### Requirement
Every record, from the first to the last, is to be printed again exactly.

### Given information
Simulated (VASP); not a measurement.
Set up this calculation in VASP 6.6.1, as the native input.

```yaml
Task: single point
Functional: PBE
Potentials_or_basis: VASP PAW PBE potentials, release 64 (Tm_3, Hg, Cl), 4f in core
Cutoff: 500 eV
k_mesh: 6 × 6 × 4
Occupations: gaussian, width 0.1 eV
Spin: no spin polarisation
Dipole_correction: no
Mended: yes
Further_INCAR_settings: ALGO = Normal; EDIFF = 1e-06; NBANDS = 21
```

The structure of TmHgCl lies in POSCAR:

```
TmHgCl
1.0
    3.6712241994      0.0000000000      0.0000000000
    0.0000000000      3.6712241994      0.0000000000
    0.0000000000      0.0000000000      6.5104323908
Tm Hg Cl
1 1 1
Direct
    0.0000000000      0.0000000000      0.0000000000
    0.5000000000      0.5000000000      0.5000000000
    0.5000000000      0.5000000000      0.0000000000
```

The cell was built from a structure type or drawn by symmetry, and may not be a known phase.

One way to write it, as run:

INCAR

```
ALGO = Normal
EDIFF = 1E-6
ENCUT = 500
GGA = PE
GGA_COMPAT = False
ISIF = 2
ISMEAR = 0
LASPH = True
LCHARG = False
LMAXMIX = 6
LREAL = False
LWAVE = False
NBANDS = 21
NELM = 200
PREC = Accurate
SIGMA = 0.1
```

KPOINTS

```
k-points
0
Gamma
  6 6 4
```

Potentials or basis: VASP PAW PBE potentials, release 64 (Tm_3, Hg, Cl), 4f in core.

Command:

### Your response
Simulated (VASP); not a measurement.
Set up this calculation in VASP 6.6.1, as the native input.

```yaml
Task: single point
Functional: PBE
Potentials_or_basis: VASP PAW PBE potentials, release 64 (Tm_3, Hg, Cl), 4f in core
Cutoff: 500 eV
k_mesh: 6 × 6 × 4
Occupations: gaussian, width 0.1 eV
Spin: no spin polarisation
Dipole_correction: no
Mended: yes
Further_INCAR_settings: ALGO = Normal; EDIFF = 1e-06; NBANDS = 21
```

The structure of TmHgCl lies in POSCAR:

```
TmHgCl
1.0
    3.6712241994      0.0000000000      0.0000000000
    0.0000000000      3.6712241994      0.0000000000
    0.0000000000      0.0000000000      6.5104323908
Tm Hg Cl
1 1 1
Direct
    0.0000000000      0.0000000000      0.0000000000
    0.5000000000      0.5000000000      0.5000000000
    0.5000000000      0.5000000000      0.0000000000
```

The cell was built from a structure type or drawn by symmetry, and may not be a known phase.

One way to write it, as run:

INCAR

```
ALGO = Normal
EDIFF = 1E-6
ENCUT = 500
GGA = PE
GGA_COMPAT = False
ISIF = 2
ISMEAR = 0
LASPH = True
LCHARG = False
LMAXMIX = 6
LREAL = False
LWAVE = False
NBANDS = 21
NELM = 200
PREC = Accurate
SIGMA = 0.1
```

KPOINTS

```
k-points
0
Gamma
  6 6 4
```

Potentials or basis: VASP PAW PBE potentials, release 64 (Tm_3, Hg, Cl), 4f in core.

Command:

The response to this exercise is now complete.